→ Dataset content:
────────────────

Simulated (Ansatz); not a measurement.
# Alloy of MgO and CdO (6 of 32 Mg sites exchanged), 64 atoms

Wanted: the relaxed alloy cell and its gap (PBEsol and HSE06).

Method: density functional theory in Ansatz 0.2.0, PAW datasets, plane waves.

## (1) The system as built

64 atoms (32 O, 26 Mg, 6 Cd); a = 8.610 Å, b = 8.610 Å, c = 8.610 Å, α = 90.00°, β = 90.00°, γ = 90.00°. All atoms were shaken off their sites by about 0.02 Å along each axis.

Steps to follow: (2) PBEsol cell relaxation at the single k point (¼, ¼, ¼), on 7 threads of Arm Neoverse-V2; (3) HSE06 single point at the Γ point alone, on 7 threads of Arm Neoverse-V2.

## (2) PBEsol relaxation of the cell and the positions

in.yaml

────────────────

→ Work order: Taking the entries above, write out exactly each line from the one holding "## (1) The system as built" to the one holding "## (2) PBEsol", both included, and stop there.

→ Exercise answer:
## (1) The system as built

64 atoms (32 O, 26 Mg, 6 Cd); a = 8.610 Å, b = 8.610 Å, c = 8.610 Å, α = 90.00°, β = 90.00°, γ = 90.00°. All atoms were shaken off their sites by about 0.02 Å along each axis.

Steps to follow: (2) PBEsol cell relaxation at the single k point (¼, ¼, ¼), on 7 threads of Arm Neoverse-V2; (3) HSE06 single point at the Γ point alone, on 7 threads of Arm Neoverse-V2.

## (2) PBEsol relaxation of the cell and the positions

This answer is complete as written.